> _SOURCE INFORMATION_:
★ ★ ★ ★ ★

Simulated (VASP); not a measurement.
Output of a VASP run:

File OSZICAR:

★ ★ ★ ★ ★

> _BRIEF_: Quote every line of the records above, from the first down to the one holding "Output of a", exactly as written.

> _ANSWER SECTION_:
Simulated (VASP); not a measurement.
Output of a VASP run:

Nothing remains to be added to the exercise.